Assigned task: Every record here needs to be retyped exactly.

* * * * * * *

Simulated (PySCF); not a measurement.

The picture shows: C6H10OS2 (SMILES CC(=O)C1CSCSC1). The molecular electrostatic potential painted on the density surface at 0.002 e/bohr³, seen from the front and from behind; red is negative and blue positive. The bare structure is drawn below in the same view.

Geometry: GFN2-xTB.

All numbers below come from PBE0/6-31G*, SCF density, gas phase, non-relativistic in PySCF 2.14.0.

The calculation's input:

* * * * * * *

Response box:
Simulated (PySCF); not a measurement.

The picture shows: C6H10OS2 (SMILES CC(=O)C1CSCSC1). The molecular electrostatic potential painted on the density surface at 0.002 e/bohr³, seen from the front and from behind; red is negative and blue positive. The bare structure is drawn below in the same view.

Geometry: GFN2-xTB.

All numbers below come from PBE0/6-31G*, SCF density, gas phase, non-relativistic in PySCF 2.14.0.

The calculation's input:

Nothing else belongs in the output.